DATASET EXCERPTS:
- - - - - - -

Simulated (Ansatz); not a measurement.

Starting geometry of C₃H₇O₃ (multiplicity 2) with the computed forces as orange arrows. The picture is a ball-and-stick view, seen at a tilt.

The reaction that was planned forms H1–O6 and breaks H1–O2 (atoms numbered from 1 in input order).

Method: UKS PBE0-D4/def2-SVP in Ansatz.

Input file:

- - - - - - -

REQUIRED ACTION:
Transcribe the material exactly, so that no line is lost or altered.

WRITTEN REPLY:
Simulated (Ansatz); not a measurement.

Starting geometry of C₃H₇O₃ (multiplicity 2) with the computed forces as orange arrows. The picture is a ball-and-stick view, seen at a tilt.

The reaction that was planned forms H1–O6 and breaks H1–O2 (atoms numbered from 1 in input order).

Method: UKS PBE0-D4/def2-SVP in Ansatz.

Input file:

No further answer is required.